Could you restate the data word for word?

..............................

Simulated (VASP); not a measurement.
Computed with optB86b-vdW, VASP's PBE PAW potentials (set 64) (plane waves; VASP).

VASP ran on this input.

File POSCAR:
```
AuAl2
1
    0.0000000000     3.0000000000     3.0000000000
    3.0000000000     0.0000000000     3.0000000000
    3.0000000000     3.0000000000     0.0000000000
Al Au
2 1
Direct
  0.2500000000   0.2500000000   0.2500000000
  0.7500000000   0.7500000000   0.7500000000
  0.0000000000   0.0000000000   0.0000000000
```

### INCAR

..............................

TASK ANSWER:
Simulated (VASP); not a measurement.
Computed with optB86b-vdW, VASP's PBE PAW potentials (set 64) (plane waves; VASP).

VASP ran on this input.

File POSCAR:
```
AuAl2
1
    0.0000000000     3.0000000000     3.0000000000
    3.0000000000     0.0000000000     3.0000000000
    3.0000000000     3.0000000000     0.0000000000
Al Au
2 1
Direct
  0.2500000000   0.2500000000   0.2500000000
  0.7500000000   0.7500000000   0.7500000000
  0.0000000000   0.0000000000   0.0000000000
```

### INCAR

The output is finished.